[Recorded information Boundary: Start]
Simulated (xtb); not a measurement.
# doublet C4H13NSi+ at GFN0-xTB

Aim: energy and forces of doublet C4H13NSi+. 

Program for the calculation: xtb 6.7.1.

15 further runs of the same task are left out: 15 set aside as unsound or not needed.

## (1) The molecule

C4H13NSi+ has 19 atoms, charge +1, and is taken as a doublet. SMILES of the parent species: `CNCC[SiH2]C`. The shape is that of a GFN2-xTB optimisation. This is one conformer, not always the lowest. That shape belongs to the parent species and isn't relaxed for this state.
[Recorded information Boundary: End]

Required action
Using the entries above, print each one again without any alteration.

Result
Simulated (xtb); not a measurement.
# doublet C4H13NSi+ at GFN0-xTB

Aim: energy and forces of doublet C4H13NSi+. 

Program for the calculation: xtb 6.7.1.

15 further runs of the same task are left out: 15 set aside as unsound or not needed.

## (1) The molecule

C4H13NSi+ has 19 atoms, charge +1, and is taken as a doublet. SMILES of the parent species: `CNCC[SiH2]C`. The shape is that of a GFN2-xTB optimisation. This is one conformer, not always the lowest. That shape belongs to the parent species and isn't relaxed for this state.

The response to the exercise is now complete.